◆ BRIEF: Every line in the listing is to be echoed verbatim.

◆ DATASET EXCERPTS:
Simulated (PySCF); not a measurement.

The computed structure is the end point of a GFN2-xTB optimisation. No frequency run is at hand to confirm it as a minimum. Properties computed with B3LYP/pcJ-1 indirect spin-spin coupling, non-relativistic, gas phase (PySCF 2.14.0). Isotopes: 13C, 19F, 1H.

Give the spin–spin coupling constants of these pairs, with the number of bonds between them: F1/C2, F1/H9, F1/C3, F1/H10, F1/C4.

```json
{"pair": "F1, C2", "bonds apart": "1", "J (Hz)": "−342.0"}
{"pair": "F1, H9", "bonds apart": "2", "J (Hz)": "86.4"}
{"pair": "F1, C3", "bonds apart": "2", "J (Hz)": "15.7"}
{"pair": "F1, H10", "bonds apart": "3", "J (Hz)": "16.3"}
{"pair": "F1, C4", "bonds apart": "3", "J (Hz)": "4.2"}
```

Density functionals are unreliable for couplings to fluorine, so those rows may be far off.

◆ WORKED SOLUTION:
Simulated (PySCF); not a measurement.

The computed structure is the end point of a GFN2-xTB optimisation. No frequency run is at hand to confirm it as a minimum. Properties computed with B3LYP/pcJ-1 indirect spin-spin coupling, non-relativistic, gas phase (PySCF 2.14.0). Isotopes: 13C, 19F, 1H.

Give the spin–spin coupling constants of these pairs, with the number of bonds between them: F1/C2, F1/H9, F1/C3, F1/H10, F1/C4.

```json
{"pair": "F1, C2", "bonds apart": "1", "J (Hz)": "−342.0"}
{"pair": "F1, H9", "bonds apart": "2", "J (Hz)": "86.4"}
{"pair": "F1, C3", "bonds apart": "2", "J (Hz)": "15.7"}
{"pair": "F1, H10", "bonds apart": "3", "J (Hz)": "16.3"}
{"pair": "F1, C4", "bonds apart": "3", "J (Hz)": "4.2"}
```

Density functionals are unreliable for couplings to fluorine, so those rows may be far off.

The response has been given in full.